- RECORDED INFORMATION
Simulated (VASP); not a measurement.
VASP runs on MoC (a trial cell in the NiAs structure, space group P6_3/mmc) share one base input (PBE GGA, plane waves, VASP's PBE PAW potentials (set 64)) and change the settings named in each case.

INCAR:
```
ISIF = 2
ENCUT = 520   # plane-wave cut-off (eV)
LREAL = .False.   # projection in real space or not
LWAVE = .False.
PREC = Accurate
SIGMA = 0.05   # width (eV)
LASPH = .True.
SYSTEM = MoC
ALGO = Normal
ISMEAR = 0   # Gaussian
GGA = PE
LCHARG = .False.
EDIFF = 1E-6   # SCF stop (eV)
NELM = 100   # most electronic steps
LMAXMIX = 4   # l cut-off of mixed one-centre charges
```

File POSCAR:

- REQUIRED ACTION
In your response, reproduce the records exactly, every one.

- YOUR RESPONSE
Simulated (VASP); not a measurement.
VASP runs on MoC (a trial cell in the NiAs structure, space group P6_3/mmc) share one base input (PBE GGA, plane waves, VASP's PBE PAW potentials (set 64)) and change the settings named in each case.

INCAR:
```
ISIF = 2
ENCUT = 520   # plane-wave cut-off (eV)
LREAL = .False.   # projection in real space or not
LWAVE = .False.
PREC = Accurate
SIGMA = 0.05   # width (eV)
LASPH = .True.
SYSTEM = MoC
ALGO = Normal
ISMEAR = 0   # Gaussian
GGA = PE
LCHARG = .False.
EDIFF = 1E-6   # SCF stop (eV)
NELM = 100   # most electronic steps
LMAXMIX = 4   # l cut-off of mixed one-centre charges
```

File POSCAR:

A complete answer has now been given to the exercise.